**Dataset entries:**
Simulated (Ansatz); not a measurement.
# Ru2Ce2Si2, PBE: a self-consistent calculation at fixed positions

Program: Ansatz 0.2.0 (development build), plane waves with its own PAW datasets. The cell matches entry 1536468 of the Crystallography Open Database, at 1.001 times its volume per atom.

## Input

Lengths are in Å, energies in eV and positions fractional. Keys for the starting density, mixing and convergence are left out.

**Task item:** Line by line, transcribe the material above without leaving anything out.

**Answer area:**
Simulated (Ansatz); not a measurement.
# Ru2Ce2Si2, PBE: a self-consistent calculation at fixed positions

Program: Ansatz 0.2.0 (development build), plane waves with its own PAW datasets. The cell matches entry 1536468 of the Crystallography Open Database, at 1.001 times its volume per atom.

## Input

Lengths are in Å, energies in eV and positions fractional. Keys for the starting density, mixing and convergence are left out.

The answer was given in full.